__Records supplied__.
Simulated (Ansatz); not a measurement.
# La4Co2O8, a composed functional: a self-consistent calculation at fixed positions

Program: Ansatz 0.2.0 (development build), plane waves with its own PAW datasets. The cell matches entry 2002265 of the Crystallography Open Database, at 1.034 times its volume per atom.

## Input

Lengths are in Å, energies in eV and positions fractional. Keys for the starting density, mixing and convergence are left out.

__Action item__. Exactly reproduce every line of the records.

__Task response__.
Simulated (Ansatz); not a measurement.
# La4Co2O8, a composed functional: a self-consistent calculation at fixed positions

Program: Ansatz 0.2.0 (development build), plane waves with its own PAW datasets. The cell matches entry 2002265 of the Crystallography Open Database, at 1.034 times its volume per atom.

## Input

Lengths are in Å, energies in eV and positions fractional. Keys for the starting density, mixing and convergence are left out.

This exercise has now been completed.